▸ **BRIEF**:
This exercise needs the listing below duplicated exactly.

▸ **GIVEN ENTRIES**:
* * * * *

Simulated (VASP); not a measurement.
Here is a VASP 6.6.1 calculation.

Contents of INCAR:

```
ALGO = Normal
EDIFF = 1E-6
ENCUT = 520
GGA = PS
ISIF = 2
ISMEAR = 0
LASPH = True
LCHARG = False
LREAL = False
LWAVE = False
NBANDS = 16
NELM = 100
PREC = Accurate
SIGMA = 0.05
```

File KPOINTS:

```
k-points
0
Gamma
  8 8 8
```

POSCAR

* * * * *

▸ **SOLUTION**:
Simulated (VASP); not a measurement.
Here is a VASP 6.6.1 calculation.

Contents of INCAR:

```
ALGO = Normal
EDIFF = 1E-6
ENCUT = 520
GGA = PS
ISIF = 2
ISMEAR = 0
LASPH = True
LCHARG = False
LREAL = False
LWAVE = False
NBANDS = 16
NELM = 100
PREC = Accurate
SIGMA = 0.05
```

File KPOINTS:

```
k-points
0
Gamma
  8 8 8
```

POSCAR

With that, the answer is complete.